[Task item]:
Write out the listing below again, precisely as it is given.

════════════════════

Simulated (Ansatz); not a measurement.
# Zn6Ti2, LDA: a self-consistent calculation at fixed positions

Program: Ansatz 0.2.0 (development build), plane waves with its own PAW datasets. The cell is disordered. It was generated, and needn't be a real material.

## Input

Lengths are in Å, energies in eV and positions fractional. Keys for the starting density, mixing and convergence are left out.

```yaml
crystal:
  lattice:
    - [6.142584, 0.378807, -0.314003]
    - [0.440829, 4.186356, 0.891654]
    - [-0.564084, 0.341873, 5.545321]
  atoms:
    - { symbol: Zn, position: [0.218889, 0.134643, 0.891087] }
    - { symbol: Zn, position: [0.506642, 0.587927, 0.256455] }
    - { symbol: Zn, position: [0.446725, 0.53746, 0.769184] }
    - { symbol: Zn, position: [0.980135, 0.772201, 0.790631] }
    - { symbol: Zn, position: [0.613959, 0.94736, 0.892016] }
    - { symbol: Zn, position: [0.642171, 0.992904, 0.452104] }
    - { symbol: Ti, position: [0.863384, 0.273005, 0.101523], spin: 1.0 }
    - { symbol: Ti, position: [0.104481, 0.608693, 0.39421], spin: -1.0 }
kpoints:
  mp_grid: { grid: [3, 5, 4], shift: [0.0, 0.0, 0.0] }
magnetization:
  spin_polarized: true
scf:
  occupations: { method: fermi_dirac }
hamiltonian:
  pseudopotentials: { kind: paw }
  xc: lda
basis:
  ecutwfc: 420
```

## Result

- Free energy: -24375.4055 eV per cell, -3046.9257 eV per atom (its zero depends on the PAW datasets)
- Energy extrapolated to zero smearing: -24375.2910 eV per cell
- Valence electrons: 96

════════════════════

[Task answer]:
Simulated (Ansatz); not a measurement.
# Zn6Ti2, LDA: a self-consistent calculation at fixed positions

Program: Ansatz 0.2.0 (development build), plane waves with its own PAW datasets. The cell is disordered. It was generated, and needn't be a real material.

## Input

Lengths are in Å, energies in eV and positions fractional. Keys for the starting density, mixing and convergence are left out.

```yaml
crystal:
  lattice:
    - [6.142584, 0.378807, -0.314003]
    - [0.440829, 4.186356, 0.891654]
    - [-0.564084, 0.341873, 5.545321]
  atoms:
    - { symbol: Zn, position: [0.218889, 0.134643, 0.891087] }
    - { symbol: Zn, position: [0.506642, 0.587927, 0.256455] }
    - { symbol: Zn, position: [0.446725, 0.53746, 0.769184] }
    - { symbol: Zn, position: [0.980135, 0.772201, 0.790631] }
    - { symbol: Zn, position: [0.613959, 0.94736, 0.892016] }
    - { symbol: Zn, position: [0.642171, 0.992904, 0.452104] }
    - { symbol: Ti, position: [0.863384, 0.273005, 0.101523], spin: 1.0 }
    - { symbol: Ti, position: [0.104481, 0.608693, 0.39421], spin: -1.0 }
kpoints:
  mp_grid: { grid: [3, 5, 4], shift: [0.0, 0.0, 0.0] }
magnetization:
  spin_polarized: true
scf:
  occupations: { method: fermi_dirac }
hamiltonian:
  pseudopotentials: { kind: paw }
  xc: lda
basis:
  ecutwfc: 420
```

## Result

- Free energy: -24375.4055 eV per cell, -3046.9257 eV per atom (its zero depends on the PAW datasets)
- Energy extrapolated to zero smearing: -24375.2910 eV per cell
- Valence electrons: 96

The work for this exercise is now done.